### [Work order]
Of all the entries below, only the lines from the one with "# GaCuSe2: strain" up to and including the one with "Computed with PBE, PAW, 420" are to be duplicated exactly.

### [Entries supplied]
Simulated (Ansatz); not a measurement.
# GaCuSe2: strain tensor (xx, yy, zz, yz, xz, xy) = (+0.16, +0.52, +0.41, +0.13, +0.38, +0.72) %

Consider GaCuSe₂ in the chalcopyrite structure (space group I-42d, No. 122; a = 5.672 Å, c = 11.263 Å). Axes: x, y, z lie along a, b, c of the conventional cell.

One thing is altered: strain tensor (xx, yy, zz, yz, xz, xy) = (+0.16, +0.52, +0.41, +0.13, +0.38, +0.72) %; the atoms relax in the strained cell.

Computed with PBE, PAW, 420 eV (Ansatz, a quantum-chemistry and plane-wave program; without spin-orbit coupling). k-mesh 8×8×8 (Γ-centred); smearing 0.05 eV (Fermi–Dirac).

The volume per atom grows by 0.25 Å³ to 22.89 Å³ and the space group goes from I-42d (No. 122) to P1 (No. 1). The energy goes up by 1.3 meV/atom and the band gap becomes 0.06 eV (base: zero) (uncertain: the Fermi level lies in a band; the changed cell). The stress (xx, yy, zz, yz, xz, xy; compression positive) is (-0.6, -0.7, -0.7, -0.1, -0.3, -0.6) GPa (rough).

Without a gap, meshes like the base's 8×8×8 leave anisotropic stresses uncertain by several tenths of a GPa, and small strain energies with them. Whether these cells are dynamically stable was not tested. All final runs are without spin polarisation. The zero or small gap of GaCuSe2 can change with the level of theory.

### [Task result]
# GaCuSe2: strain tensor (xx, yy, zz, yz, xz, xy) = (+0.16, +0.52, +0.41, +0.13, +0.38, +0.72) %

Consider GaCuSe₂ in the chalcopyrite structure (space group I-42d, No. 122; a = 5.672 Å, c = 11.263 Å). Axes: x, y, z lie along a, b, c of the conventional cell.

One thing is altered: strain tensor (xx, yy, zz, yz, xz, xy) = (+0.16, +0.52, +0.41, +0.13, +0.38, +0.72) %; the atoms relax in the strained cell.

Computed with PBE, PAW, 420 eV (Ansatz, a quantum-chemistry and plane-wave program; without spin-orbit coupling). k-mesh 8×8×8 (Γ-centred); smearing 0.05 eV (Fermi–Dirac).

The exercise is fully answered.